Exercise: Using the data beneath this instruction, retype only the lines from the one that contains "The geometry is relaxed with PBEsol-D3(BJ)." down to the one that contains "(41 % along).", both included, exactly as they appear.

Entries shown:
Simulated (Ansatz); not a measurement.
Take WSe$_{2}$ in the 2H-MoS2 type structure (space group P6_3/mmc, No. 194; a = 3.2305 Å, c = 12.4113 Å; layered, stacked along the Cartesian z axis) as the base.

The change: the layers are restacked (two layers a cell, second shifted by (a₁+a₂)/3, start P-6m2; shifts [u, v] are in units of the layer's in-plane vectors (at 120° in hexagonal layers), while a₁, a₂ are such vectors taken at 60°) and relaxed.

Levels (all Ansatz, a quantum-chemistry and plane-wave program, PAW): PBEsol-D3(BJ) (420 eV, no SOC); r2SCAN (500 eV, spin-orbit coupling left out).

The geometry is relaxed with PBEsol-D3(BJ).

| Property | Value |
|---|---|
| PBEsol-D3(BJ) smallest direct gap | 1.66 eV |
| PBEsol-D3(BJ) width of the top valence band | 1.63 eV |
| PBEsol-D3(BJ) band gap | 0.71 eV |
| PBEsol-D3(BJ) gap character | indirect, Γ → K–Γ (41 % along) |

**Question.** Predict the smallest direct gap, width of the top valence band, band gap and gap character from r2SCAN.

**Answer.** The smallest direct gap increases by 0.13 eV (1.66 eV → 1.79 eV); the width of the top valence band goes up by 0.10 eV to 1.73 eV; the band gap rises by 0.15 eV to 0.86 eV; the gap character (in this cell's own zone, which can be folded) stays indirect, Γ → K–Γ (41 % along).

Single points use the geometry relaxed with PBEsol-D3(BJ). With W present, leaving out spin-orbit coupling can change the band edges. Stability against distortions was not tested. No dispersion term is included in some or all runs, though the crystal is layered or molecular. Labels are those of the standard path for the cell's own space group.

Your response:
The geometry is relaxed with PBEsol-D3(BJ).

| Property | Value |
|---|---|
| PBEsol-D3(BJ) smallest direct gap | 1.66 eV |
| PBEsol-D3(BJ) width of the top valence band | 1.63 eV |
| PBEsol-D3(BJ) band gap | 0.71 eV |
| PBEsol-D3(BJ) gap character | indirect, Γ → K–Γ (41 % along) |

**Question.** Predict the smallest direct gap, width of the top valence band, band gap and gap character from r2SCAN.

**Answer.** The smallest direct gap increases by 0.13 eV (1.66 eV → 1.79 eV); the width of the top valence band goes up by 0.10 eV to 1.73 eV; the band gap rises by 0.15 eV to 0.86 eV; the gap character (in this cell's own zone, which can be folded) stays indirect, Γ → K–Γ (41 % along).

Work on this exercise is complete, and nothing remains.